[[ Dataset records, beginning ]]

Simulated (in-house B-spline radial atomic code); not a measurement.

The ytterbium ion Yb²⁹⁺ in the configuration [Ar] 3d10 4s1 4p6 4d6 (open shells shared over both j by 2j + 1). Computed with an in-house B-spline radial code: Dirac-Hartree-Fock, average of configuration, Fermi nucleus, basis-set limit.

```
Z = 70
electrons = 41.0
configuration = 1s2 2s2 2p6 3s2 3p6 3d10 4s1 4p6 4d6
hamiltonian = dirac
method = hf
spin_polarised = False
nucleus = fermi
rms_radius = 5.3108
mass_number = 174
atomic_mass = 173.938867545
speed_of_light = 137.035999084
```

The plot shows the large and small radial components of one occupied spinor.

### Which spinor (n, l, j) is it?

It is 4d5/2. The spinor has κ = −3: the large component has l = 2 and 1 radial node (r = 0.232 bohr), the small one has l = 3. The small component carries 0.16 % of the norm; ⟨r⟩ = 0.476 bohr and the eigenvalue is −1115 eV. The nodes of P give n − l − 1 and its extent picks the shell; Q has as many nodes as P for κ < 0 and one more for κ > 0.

[[ Dataset records, end ]]

* Action item
Could you write out exactly the lines above, starting at the first one and ending with the line that has "### Which spinor (n, l, j) is it?"?

* Answer area
Simulated (in-house B-spline radial atomic code); not a measurement.

The ytterbium ion Yb²⁹⁺ in the configuration [Ar] 3d10 4s1 4p6 4d6 (open shells shared over both j by 2j + 1). Computed with an in-house B-spline radial code: Dirac-Hartree-Fock, average of configuration, Fermi nucleus, basis-set limit.

```
Z = 70
electrons = 41.0
configuration = 1s2 2s2 2p6 3s2 3p6 3d10 4s1 4p6 4d6
hamiltonian = dirac
method = hf
spin_polarised = False
nucleus = fermi
rms_radius = 5.3108
mass_number = 174
atomic_mass = 173.938867545
speed_of_light = 137.035999084
```

The plot shows the large and small radial components of one occupied spinor.

### Which spinor (n, l, j) is it?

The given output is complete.